» Activity
Please repeat the records exactly from their first line, finishing at the line containing "### Which arrow" and including it.

» Record excerpts
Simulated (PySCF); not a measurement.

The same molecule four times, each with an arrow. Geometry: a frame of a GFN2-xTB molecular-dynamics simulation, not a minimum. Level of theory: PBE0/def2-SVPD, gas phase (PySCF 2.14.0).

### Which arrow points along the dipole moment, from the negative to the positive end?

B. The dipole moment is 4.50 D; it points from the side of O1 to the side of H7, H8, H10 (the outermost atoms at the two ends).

» Response
Simulated (PySCF); not a measurement.

The same molecule four times, each with an arrow. Geometry: a frame of a GFN2-xTB molecular-dynamics simulation, not a minimum. Level of theory: PBE0/def2-SVPD, gas phase (PySCF 2.14.0).

### Which arrow points along the dipole moment, from the negative to the positive end?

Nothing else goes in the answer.